(TASK ITEM) From the first line of the data below, copy each line up to the one containing "Computed with RKS", and include that line too.

[Opening DATA PROVIDED section]

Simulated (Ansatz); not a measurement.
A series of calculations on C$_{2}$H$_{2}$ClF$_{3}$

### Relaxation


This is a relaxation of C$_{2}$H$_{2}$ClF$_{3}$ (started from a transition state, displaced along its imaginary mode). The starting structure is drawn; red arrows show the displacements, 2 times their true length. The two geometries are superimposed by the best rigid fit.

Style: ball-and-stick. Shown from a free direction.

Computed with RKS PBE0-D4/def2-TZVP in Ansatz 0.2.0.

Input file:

[Closing DATA PROVIDED section]

(WRITTEN RESPONSE)
Simulated (Ansatz); not a measurement.
A series of calculations on C$_{2}$H$_{2}$ClF$_{3}$

### Relaxation


This is a relaxation of C$_{2}$H$_{2}$ClF$_{3}$ (started from a transition state, displaced along its imaginary mode). The starting structure is drawn; red arrows show the displacements, 2 times their true length. The two geometries are superimposed by the best rigid fit.

Style: ball-and-stick. Shown from a free direction.

Computed with RKS PBE0-D4/def2-TZVP in Ansatz 0.2.0.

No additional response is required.